* Provided material
• • • • • • •

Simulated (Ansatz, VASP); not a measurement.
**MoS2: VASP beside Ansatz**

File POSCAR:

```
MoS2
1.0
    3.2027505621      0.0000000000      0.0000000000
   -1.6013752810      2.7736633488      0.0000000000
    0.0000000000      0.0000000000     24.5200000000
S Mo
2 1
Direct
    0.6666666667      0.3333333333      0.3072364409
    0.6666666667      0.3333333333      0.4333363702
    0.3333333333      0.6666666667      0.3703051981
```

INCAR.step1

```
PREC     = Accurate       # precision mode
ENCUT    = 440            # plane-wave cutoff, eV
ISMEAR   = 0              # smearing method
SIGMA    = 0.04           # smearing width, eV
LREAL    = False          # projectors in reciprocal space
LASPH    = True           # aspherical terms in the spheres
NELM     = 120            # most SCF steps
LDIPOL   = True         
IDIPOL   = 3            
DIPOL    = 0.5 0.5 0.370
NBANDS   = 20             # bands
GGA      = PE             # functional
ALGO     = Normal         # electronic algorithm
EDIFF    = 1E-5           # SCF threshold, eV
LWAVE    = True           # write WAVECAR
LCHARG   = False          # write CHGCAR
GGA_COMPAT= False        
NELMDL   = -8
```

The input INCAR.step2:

• • • • • • •

* Brief
The data above needs to be repeated exactly, line for line.

* Result
Simulated (Ansatz, VASP); not a measurement.
**MoS2: VASP beside Ansatz**

File POSCAR:

```
MoS2
1.0
    3.2027505621      0.0000000000      0.0000000000
   -1.6013752810      2.7736633488      0.0000000000
    0.0000000000      0.0000000000     24.5200000000
S Mo
2 1
Direct
    0.6666666667      0.3333333333      0.3072364409
    0.6666666667      0.3333333333      0.4333363702
    0.3333333333      0.6666666667      0.3703051981
```

INCAR.step1

```
PREC     = Accurate       # precision mode
ENCUT    = 440            # plane-wave cutoff, eV
ISMEAR   = 0              # smearing method
SIGMA    = 0.04           # smearing width, eV
LREAL    = False          # projectors in reciprocal space
LASPH    = True           # aspherical terms in the spheres
NELM     = 120            # most SCF steps
LDIPOL   = True         
IDIPOL   = 3            
DIPOL    = 0.5 0.5 0.370
NBANDS   = 20             # bands
GGA      = PE             # functional
ALGO     = Normal         # electronic algorithm
EDIFF    = 1E-5           # SCF threshold, eV
LWAVE    = True           # write WAVECAR
LCHARG   = False          # write CHGCAR
GGA_COMPAT= False        
NELMDL   = -8
```

The input INCAR.step2:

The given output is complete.